Print the first line of the data below and every one after it, through the line containing "SiNH2F2: 6 atoms, total", exactly as written.

BEGIN

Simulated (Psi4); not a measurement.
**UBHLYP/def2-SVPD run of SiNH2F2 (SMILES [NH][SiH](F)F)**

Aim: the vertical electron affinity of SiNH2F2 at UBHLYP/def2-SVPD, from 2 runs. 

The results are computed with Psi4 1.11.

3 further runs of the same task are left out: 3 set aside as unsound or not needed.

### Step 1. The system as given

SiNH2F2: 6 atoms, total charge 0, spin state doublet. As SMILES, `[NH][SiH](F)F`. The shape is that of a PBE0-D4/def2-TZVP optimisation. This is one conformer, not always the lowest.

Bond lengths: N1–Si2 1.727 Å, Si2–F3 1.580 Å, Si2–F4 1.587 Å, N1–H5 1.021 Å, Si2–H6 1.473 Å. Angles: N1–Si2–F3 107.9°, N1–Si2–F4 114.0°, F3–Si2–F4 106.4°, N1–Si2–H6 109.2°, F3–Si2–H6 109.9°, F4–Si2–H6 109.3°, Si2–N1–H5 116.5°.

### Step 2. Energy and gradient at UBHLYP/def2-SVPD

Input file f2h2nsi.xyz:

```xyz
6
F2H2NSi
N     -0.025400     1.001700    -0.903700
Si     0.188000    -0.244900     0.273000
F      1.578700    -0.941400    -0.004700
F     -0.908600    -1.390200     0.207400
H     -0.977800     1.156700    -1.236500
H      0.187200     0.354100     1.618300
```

END

- _Answer section_:
Simulated (Psi4); not a measurement.
**UBHLYP/def2-SVPD run of SiNH2F2 (SMILES [NH][SiH](F)F)**

Aim: the vertical electron affinity of SiNH2F2 at UBHLYP/def2-SVPD, from 2 runs. 

The results are computed with Psi4 1.11.

3 further runs of the same task are left out: 3 set aside as unsound or not needed.

### Step 1. The system as given

SiNH2F2: 6 atoms, total charge 0, spin state doublet. As SMILES, `[NH][SiH](F)F`. The shape is that of a PBE0-D4/def2-TZVP optimisation. This is one conformer, not always the lowest.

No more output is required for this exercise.